** BRIEF **
Repeat word for word every line of the data below, from the first through the line containing "Basis: localised support", and stop there.

** PROVIDED RECORDS **
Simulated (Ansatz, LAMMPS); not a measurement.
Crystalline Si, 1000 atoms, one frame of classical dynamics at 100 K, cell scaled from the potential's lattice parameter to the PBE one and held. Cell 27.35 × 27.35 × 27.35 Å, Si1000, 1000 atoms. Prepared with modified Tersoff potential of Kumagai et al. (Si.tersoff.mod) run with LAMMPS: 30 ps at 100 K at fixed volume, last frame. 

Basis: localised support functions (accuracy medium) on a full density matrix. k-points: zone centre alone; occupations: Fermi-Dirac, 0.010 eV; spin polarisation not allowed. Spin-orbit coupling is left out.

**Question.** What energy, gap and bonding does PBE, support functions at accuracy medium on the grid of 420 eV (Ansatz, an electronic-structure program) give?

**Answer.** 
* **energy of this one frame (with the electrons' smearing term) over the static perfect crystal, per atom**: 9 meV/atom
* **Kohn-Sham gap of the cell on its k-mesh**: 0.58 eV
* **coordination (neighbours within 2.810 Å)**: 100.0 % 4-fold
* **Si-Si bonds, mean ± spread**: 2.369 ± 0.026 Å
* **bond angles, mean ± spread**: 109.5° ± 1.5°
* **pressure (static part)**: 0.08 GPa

** EXPECTED ANSWER **
Simulated (Ansatz, LAMMPS); not a measurement.
Crystalline Si, 1000 atoms, one frame of classical dynamics at 100 K, cell scaled from the potential's lattice parameter to the PBE one and held. Cell 27.35 × 27.35 × 27.35 Å, Si1000, 1000 atoms. Prepared with modified Tersoff potential of Kumagai et al. (Si.tersoff.mod) run with LAMMPS: 30 ps at 100 K at fixed volume, last frame. 

Basis: localised support functions (accuracy medium) on a full density matrix. k-points: zone centre alone; occupations: Fermi-Dirac, 0.010 eV; spin polarisation not allowed. Spin-orbit coupling is left out.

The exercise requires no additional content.